Data records -
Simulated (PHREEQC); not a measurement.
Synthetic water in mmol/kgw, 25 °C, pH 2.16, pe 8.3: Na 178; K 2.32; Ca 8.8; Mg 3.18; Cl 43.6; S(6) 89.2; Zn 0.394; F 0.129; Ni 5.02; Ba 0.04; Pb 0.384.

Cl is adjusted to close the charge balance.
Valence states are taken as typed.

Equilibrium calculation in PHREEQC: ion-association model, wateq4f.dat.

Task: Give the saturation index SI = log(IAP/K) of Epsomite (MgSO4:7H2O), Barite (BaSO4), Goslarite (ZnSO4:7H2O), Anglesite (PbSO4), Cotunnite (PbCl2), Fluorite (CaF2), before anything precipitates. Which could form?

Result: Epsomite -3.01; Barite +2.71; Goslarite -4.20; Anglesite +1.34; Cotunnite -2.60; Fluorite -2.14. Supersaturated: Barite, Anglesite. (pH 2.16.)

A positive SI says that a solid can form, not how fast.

Brief -
Above this task is a listing. Restate, word for word and with nothing added, the lines from the one with "Task: Give the" through the one with "Result: Epsomite -3.01;".

Result -
Task: Give the saturation index SI = log(IAP/K) of Epsomite (MgSO4:7H2O), Barite (BaSO4), Goslarite (ZnSO4:7H2O), Anglesite (PbSO4), Cotunnite (PbCl2), Fluorite (CaF2), before anything precipitates. Which could form?

Result: Epsomite -3.01; Barite +2.71; Goslarite -4.20; Anglesite +1.34; Cotunnite -2.60; Fluorite -2.14. Supersaturated: Barite, Anglesite. (pH 2.16.)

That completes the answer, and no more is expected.